DATA EXTRACTS below:
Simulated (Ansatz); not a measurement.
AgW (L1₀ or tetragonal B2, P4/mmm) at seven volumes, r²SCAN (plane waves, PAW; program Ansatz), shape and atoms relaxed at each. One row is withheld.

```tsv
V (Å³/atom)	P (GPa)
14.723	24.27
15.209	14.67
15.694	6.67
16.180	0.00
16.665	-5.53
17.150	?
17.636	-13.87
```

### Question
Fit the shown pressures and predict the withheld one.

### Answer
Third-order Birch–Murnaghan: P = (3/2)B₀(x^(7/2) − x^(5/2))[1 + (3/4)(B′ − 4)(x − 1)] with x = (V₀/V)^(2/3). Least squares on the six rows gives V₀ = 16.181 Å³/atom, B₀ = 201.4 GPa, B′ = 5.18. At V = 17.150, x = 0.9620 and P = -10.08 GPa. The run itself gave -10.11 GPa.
End of DATA EXTRACTS.

REQUIREMENT: The material must be written out again in full and without changes.

YOUR RESPONSE:
Simulated (Ansatz); not a measurement.
AgW (L1₀ or tetragonal B2, P4/mmm) at seven volumes, r²SCAN (plane waves, PAW; program Ansatz), shape and atoms relaxed at each. One row is withheld.

```tsv
V (Å³/atom)	P (GPa)
14.723	24.27
15.209	14.67
15.694	6.67
16.180	0.00
16.665	-5.53
17.150	?
17.636	-13.87
```

### Question
Fit the shown pressures and predict the withheld one.

### Answer
Third-order Birch–Murnaghan: P = (3/2)B₀(x^(7/2) − x^(5/2))[1 + (3/4)(B′ − 4)(x − 1)] with x = (V₀/V)^(2/3). Least squares on the six rows gives V₀ = 16.181 Å³/atom, B₀ = 201.4 GPa, B′ = 5.18. At V = 17.150, x = 0.9620 and P = -10.08 GPa. The run itself gave -10.11 GPa.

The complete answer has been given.